* [Requirement]: Reprint the full listing exactly.

* [Data to examine]:
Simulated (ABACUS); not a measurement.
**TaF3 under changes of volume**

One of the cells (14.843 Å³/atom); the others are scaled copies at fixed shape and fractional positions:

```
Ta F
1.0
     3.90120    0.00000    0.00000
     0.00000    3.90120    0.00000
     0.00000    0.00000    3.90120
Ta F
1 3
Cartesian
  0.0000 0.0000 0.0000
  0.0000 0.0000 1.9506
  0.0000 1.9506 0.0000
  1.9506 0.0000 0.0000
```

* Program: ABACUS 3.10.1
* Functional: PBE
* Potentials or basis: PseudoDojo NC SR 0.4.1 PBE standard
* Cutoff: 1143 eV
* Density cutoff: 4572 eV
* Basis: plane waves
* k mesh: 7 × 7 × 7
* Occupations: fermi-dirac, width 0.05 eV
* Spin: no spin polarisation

* [Task result]:
Simulated (ABACUS); not a measurement.
**TaF3 under changes of volume**

One of the cells (14.843 Å³/atom); the others are scaled copies at fixed shape and fractional positions:

```
Ta F
1.0
     3.90120    0.00000    0.00000
     0.00000    3.90120    0.00000
     0.00000    0.00000    3.90120
Ta F
1 3
Cartesian
  0.0000 0.0000 0.0000
  0.0000 0.0000 1.9506
  0.0000 1.9506 0.0000
  1.9506 0.0000 0.0000
```

* Program: ABACUS 3.10.1
* Functional: PBE
* Potentials or basis: PseudoDojo NC SR 0.4.1 PBE standard
* Cutoff: 1143 eV
* Density cutoff: 4572 eV
* Basis: plane waves
* k mesh: 7 × 7 × 7
* Occupations: fermi-dirac, width 0.05 eV
* Spin: no spin polarisation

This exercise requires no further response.